___
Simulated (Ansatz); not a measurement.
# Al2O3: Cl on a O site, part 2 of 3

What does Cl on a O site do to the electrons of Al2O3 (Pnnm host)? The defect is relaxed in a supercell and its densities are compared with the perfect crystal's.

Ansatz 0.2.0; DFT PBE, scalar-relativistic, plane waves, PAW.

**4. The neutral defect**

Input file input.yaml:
___

From the records above, copy only the lines starting with the line that holds "What does Cl" and going on through the line that holds "The neutral defect**", exactly as written.

▸ **Reply**
What does Cl on a O site do to the electrons of Al2O3 (Pnnm host)? The defect is relaxed in a supercell and its densities are compared with the perfect crystal's.

Ansatz 0.2.0; DFT PBE, scalar-relativistic, plane waves, PAW.

**4. The neutral defect**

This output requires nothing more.